BEGIN
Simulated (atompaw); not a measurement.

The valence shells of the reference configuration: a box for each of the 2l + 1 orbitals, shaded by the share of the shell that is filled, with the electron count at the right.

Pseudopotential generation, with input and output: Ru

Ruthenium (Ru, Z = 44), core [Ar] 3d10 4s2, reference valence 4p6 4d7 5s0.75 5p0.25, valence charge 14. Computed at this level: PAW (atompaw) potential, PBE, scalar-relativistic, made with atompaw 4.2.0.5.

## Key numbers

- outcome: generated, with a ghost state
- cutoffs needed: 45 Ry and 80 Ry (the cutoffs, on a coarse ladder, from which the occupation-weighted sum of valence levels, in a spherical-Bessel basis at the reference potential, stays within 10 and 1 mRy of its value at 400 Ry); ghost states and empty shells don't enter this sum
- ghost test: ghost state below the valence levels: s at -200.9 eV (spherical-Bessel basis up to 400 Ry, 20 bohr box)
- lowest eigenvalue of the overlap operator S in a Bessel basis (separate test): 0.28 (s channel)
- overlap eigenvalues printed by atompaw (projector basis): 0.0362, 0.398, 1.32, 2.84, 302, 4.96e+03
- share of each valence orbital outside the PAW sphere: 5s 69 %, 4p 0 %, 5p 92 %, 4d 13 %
END

◆ ASSIGNMENT
Now write the data shown above out again, word for word.

◆ RESULT
Simulated (atompaw); not a measurement.

The valence shells of the reference configuration: a box for each of the 2l + 1 orbitals, shaded by the share of the shell that is filled, with the electron count at the right.

Pseudopotential generation, with input and output: Ru

Ruthenium (Ru, Z = 44), core [Ar] 3d10 4s2, reference valence 4p6 4d7 5s0.75 5p0.25, valence charge 14. Computed at this level: PAW (atompaw) potential, PBE, scalar-relativistic, made with atompaw 4.2.0.5.

## Key numbers

- outcome: generated, with a ghost state
- cutoffs needed: 45 Ry and 80 Ry (the cutoffs, on a coarse ladder, from which the occupation-weighted sum of valence levels, in a spherical-Bessel basis at the reference potential, stays within 10 and 1 mRy of its value at 400 Ry); ghost states and empty shells don't enter this sum
- ghost test: ghost state below the valence levels: s at -200.9 eV (spherical-Bessel basis up to 400 Ry, 20 bohr box)
- lowest eigenvalue of the overlap operator S in a Bessel basis (separate test): 0.28 (s channel)
- overlap eigenvalues printed by atompaw (projector basis): 0.0362, 0.398, 1.32, 2.84, 302, 4.96e+03
- share of each valence orbital outside the PAW sphere: 5s 69 %, 4p 0 %, 5p 92 %, 4d 13 %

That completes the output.